*STUDY MATERIAL*
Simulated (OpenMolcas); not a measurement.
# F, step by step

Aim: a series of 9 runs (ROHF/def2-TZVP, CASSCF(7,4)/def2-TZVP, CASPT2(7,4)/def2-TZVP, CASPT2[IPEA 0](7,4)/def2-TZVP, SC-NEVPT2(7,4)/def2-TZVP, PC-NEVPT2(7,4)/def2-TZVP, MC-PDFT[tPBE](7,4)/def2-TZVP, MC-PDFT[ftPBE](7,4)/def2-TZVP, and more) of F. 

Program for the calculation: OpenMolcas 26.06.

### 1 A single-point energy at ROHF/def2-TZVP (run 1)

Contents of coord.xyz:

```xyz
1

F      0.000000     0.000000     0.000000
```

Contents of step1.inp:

*ASSIGNMENT*
Give back the material in full, word for word.

*EXERCISE RESPONSE*
Simulated (OpenMolcas); not a measurement.
# F, step by step

Aim: a series of 9 runs (ROHF/def2-TZVP, CASSCF(7,4)/def2-TZVP, CASPT2(7,4)/def2-TZVP, CASPT2[IPEA 0](7,4)/def2-TZVP, SC-NEVPT2(7,4)/def2-TZVP, PC-NEVPT2(7,4)/def2-TZVP, MC-PDFT[tPBE](7,4)/def2-TZVP, MC-PDFT[ftPBE](7,4)/def2-TZVP, and more) of F. 

Program for the calculation: OpenMolcas 26.06.

### 1 A single-point energy at ROHF/def2-TZVP (run 1)

Contents of coord.xyz:

```xyz
1

F      0.000000     0.000000     0.000000
```

Contents of step1.inp:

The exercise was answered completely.